### Work task
An exact copy of all the data is the expected answer.

### Material provided
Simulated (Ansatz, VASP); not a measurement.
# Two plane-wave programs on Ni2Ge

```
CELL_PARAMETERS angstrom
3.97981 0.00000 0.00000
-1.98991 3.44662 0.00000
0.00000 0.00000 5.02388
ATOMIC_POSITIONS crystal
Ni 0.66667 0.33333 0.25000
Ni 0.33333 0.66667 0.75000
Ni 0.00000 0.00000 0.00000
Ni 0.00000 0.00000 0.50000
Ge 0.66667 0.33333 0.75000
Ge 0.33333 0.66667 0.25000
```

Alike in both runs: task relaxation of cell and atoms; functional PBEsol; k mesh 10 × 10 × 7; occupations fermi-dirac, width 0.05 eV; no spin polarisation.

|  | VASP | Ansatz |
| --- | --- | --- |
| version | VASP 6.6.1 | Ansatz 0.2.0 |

### Exercise answer
Simulated (Ansatz, VASP); not a measurement.
# Two plane-wave programs on Ni2Ge

```
CELL_PARAMETERS angstrom
3.97981 0.00000 0.00000
-1.98991 3.44662 0.00000
0.00000 0.00000 5.02388
ATOMIC_POSITIONS crystal
Ni 0.66667 0.33333 0.25000
Ni 0.33333 0.66667 0.75000
Ni 0.00000 0.00000 0.00000
Ni 0.00000 0.00000 0.50000
Ge 0.66667 0.33333 0.75000
Ge 0.33333 0.66667 0.25000
```

Alike in both runs: task relaxation of cell and atoms; functional PBEsol; k mesh 10 × 10 × 7; occupations fermi-dirac, width 0.05 eV; no spin polarisation.

|  | VASP | Ansatz |
| --- | --- | --- |
| version | VASP 6.6.1 | Ansatz 0.2.0 |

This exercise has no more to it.